> [Assigned task]
Take the entries below and print, exactly, the stretch from the line containing "15.4 | 2.05 |" through the line containing "16.1 | -1.95 |", both included.

_____

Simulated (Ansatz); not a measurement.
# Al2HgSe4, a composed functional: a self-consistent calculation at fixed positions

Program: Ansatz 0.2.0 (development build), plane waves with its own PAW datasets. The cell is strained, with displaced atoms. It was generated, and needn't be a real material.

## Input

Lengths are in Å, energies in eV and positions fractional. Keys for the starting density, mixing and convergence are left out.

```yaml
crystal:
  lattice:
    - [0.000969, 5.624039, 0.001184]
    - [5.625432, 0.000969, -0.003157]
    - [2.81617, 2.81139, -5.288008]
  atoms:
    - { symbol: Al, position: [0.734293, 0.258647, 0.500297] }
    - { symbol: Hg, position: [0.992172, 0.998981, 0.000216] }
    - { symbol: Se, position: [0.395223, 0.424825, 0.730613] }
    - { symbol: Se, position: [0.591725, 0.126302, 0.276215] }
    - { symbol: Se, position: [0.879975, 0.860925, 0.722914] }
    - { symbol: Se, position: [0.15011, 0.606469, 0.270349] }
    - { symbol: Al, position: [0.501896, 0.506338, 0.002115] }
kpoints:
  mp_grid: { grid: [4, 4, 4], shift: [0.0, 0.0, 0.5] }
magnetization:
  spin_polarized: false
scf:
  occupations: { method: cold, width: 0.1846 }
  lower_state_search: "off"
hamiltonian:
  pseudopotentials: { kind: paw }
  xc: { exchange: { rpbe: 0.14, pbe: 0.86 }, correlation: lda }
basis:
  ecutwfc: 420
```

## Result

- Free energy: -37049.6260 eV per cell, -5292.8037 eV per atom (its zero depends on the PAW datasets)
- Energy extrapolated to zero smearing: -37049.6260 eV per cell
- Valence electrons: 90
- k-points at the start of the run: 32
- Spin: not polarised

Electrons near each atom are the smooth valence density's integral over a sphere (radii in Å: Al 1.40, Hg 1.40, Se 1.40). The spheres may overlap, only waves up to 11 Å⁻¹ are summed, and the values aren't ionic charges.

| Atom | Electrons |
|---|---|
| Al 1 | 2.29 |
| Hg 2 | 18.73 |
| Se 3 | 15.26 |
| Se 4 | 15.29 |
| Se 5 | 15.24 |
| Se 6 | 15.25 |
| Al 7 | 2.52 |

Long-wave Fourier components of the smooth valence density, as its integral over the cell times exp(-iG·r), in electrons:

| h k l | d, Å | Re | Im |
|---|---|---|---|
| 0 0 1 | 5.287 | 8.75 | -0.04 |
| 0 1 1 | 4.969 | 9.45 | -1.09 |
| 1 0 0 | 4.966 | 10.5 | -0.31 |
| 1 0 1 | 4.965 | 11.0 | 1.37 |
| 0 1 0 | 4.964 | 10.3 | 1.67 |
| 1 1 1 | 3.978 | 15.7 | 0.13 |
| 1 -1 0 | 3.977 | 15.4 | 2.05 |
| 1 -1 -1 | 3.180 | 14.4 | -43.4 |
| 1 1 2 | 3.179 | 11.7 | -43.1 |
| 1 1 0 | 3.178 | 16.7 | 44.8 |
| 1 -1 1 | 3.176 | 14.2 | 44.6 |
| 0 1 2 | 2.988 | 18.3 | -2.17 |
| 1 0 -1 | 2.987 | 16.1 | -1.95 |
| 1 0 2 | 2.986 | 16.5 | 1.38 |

_____

> [Exercise result]
| 1 -1 0 | 3.977 | 15.4 | 2.05 |
| 1 -1 -1 | 3.180 | 14.4 | -43.4 |
| 1 1 2 | 3.179 | 11.7 | -43.1 |
| 1 1 0 | 3.178 | 16.7 | 44.8 |
| 1 -1 1 | 3.176 | 14.2 | 44.6 |
| 0 1 2 | 2.988 | 18.3 | -2.17 |
| 1 0 -1 | 2.987 | 16.1 | -1.95 |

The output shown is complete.